Work order:
In the listing below, find the line holding "Cell and atoms" and the line holding "Answer: A metal: bands cross the Fermi level.". Write out those two lines and all lines between, exactly, and nothing more.

Data for analysis:
--*--

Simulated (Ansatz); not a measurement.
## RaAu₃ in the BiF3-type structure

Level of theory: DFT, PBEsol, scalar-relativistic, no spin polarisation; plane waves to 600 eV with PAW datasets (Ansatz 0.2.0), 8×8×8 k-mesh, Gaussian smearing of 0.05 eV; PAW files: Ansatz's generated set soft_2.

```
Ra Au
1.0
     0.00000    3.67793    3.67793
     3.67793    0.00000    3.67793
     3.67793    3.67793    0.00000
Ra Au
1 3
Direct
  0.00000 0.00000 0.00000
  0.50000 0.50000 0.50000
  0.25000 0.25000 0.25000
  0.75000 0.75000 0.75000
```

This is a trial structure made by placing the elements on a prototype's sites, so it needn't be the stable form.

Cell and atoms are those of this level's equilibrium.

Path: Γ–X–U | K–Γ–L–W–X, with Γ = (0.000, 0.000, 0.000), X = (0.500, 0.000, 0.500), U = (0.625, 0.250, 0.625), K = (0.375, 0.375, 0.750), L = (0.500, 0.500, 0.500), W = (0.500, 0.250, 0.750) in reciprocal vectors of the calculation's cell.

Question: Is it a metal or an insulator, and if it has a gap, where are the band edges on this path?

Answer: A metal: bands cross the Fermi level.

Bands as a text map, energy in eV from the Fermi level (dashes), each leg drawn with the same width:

--*--

Task solution:
Cell and atoms are those of this level's equilibrium.

Path: Γ–X–U | K–Γ–L–W–X, with Γ = (0.000, 0.000, 0.000), X = (0.500, 0.000, 0.500), U = (0.625, 0.250, 0.625), K = (0.375, 0.375, 0.750), L = (0.500, 0.500, 0.500), W = (0.500, 0.250, 0.750) in reciprocal vectors of the calculation's cell.

Question: Is it a metal or an insulator, and if it has a gap, where are the band edges on this path?

Answer: A metal: bands cross the Fermi level.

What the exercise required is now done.